# REQUIREMENT:
Please set down exactly the lines of the listing below from the line containing "4.41 | 4.13 |" through the line containing "15.0 | 3.46 |", both lines included, leaving out all other lines.

# DATA:
......

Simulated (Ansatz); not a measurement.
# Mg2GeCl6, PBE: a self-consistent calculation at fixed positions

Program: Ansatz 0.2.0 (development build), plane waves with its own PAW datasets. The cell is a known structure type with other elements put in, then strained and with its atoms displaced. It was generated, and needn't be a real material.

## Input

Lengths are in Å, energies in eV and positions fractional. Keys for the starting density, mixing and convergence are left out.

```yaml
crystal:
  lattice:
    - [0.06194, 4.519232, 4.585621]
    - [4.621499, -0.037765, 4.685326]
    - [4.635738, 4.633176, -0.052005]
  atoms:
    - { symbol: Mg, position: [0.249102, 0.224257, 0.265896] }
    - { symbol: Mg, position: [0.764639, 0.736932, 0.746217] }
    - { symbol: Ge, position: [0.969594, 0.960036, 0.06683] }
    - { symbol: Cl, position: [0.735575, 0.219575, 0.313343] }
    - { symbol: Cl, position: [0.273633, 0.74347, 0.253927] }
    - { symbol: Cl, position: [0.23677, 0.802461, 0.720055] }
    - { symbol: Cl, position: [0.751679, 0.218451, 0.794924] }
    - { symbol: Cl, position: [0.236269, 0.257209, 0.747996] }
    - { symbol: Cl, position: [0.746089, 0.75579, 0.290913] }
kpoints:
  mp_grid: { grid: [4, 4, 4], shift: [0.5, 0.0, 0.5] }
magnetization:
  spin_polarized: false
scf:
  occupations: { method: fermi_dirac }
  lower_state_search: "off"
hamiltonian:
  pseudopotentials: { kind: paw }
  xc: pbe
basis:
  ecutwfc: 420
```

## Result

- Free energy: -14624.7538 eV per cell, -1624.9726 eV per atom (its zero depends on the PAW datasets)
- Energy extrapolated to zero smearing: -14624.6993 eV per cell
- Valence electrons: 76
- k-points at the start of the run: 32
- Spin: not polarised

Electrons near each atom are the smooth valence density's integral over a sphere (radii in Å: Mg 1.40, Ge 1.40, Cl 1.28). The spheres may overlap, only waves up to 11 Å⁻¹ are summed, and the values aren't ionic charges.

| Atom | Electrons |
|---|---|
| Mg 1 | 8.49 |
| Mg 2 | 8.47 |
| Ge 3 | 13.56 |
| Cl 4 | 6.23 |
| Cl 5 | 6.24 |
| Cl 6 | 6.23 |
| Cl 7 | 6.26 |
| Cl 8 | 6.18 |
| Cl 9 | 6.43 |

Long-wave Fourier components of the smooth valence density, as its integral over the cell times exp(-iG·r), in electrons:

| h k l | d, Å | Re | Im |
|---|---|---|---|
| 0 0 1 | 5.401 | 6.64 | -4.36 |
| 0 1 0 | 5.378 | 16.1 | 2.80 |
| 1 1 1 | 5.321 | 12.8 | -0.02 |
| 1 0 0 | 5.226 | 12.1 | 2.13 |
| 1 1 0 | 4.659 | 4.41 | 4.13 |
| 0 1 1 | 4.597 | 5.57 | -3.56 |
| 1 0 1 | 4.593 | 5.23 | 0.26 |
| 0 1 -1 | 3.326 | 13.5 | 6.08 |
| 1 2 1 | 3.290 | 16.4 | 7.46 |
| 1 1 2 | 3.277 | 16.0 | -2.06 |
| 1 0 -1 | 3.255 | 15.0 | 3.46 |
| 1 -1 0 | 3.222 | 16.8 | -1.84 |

......

# WRITTEN RESPONSE:
| 1 1 0 | 4.659 | 4.41 | 4.13 |
| 0 1 1 | 4.597 | 5.57 | -3.56 |
| 1 0 1 | 4.593 | 5.23 | 0.26 |
| 0 1 -1 | 3.326 | 13.5 | 6.08 |
| 1 2 1 | 3.290 | 16.4 | 7.46 |
| 1 1 2 | 3.277 | 16.0 | -2.06 |
| 1 0 -1 | 3.255 | 15.0 | 3.46 |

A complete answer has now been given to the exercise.